Work order
Word for word, set down every record that appears below.

Extracted entries
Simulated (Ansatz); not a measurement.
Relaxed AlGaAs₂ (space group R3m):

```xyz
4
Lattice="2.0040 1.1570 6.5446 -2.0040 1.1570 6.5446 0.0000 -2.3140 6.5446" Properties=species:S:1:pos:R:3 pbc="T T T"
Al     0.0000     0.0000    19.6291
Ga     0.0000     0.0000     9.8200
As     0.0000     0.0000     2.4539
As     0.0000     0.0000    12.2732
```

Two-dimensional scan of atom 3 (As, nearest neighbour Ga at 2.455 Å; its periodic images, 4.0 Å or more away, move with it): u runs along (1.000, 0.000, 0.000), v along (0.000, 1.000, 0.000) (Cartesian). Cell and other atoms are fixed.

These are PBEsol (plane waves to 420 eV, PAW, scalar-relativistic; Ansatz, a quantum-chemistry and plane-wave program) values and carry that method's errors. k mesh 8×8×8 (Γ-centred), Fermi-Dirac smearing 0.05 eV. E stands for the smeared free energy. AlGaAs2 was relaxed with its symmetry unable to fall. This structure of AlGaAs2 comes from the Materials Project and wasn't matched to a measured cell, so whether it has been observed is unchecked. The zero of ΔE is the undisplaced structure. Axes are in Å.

Result
Simulated (Ansatz); not a measurement.
Relaxed AlGaAs₂ (space group R3m):

```xyz
4
Lattice="2.0040 1.1570 6.5446 -2.0040 1.1570 6.5446 0.0000 -2.3140 6.5446" Properties=species:S:1:pos:R:3 pbc="T T T"
Al     0.0000     0.0000    19.6291
Ga     0.0000     0.0000     9.8200
As     0.0000     0.0000     2.4539
As     0.0000     0.0000    12.2732
```

Two-dimensional scan of atom 3 (As, nearest neighbour Ga at 2.455 Å; its periodic images, 4.0 Å or more away, move with it): u runs along (1.000, 0.000, 0.000), v along (0.000, 1.000, 0.000) (Cartesian). Cell and other atoms are fixed.

These are PBEsol (plane waves to 420 eV, PAW, scalar-relativistic; Ansatz, a quantum-chemistry and plane-wave program) values and carry that method's errors. k mesh 8×8×8 (Γ-centred), Fermi-Dirac smearing 0.05 eV. E stands for the smeared free energy. AlGaAs2 was relaxed with its symmetry unable to fall. This structure of AlGaAs2 comes from the Materials Project and wasn't matched to a measured cell, so whether it has been observed is unchecked. The zero of ΔE is the undisplaced structure. Axes are in Å.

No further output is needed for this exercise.